▸ Raw data
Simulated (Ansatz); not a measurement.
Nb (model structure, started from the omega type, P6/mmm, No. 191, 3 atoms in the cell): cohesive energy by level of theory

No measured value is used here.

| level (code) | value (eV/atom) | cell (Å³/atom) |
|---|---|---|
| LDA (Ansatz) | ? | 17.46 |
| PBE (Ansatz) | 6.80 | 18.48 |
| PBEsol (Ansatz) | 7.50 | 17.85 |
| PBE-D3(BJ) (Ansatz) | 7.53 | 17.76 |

▸ Work request
The records shown earlier should all be returned verbatim.

▸ Response box
Simulated (Ansatz); not a measurement.
Nb (model structure, started from the omega type, P6/mmm, No. 191, 3 atoms in the cell): cohesive energy by level of theory

No measured value is used here.

| level (code) | value (eV/atom) | cell (Å³/atom) |
|---|---|---|
| LDA (Ansatz) | ? | 17.46 |
| PBE (Ansatz) | 6.80 | 18.48 |
| PBEsol (Ansatz) | 7.50 | 17.85 |
| PBE-D3(BJ) (Ansatz) | 7.53 | 17.76 |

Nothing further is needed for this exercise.